** REQUIREMENT **
Every entry should be given again exactly, with nothing dropped.

** DATA SECTION **
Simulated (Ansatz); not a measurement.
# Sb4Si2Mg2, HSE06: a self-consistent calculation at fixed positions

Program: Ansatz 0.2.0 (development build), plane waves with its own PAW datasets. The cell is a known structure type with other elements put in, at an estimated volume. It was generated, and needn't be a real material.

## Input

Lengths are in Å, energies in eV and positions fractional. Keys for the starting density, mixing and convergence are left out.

** TASK OUTPUT **
Simulated (Ansatz); not a measurement.
# Sb4Si2Mg2, HSE06: a self-consistent calculation at fixed positions

Program: Ansatz 0.2.0 (development build), plane waves with its own PAW datasets. The cell is a known structure type with other elements put in, at an estimated volume. It was generated, and needn't be a real material.

## Input

Lengths are in Å, energies in eV and positions fractional. Keys for the starting density, mixing and convergence are left out.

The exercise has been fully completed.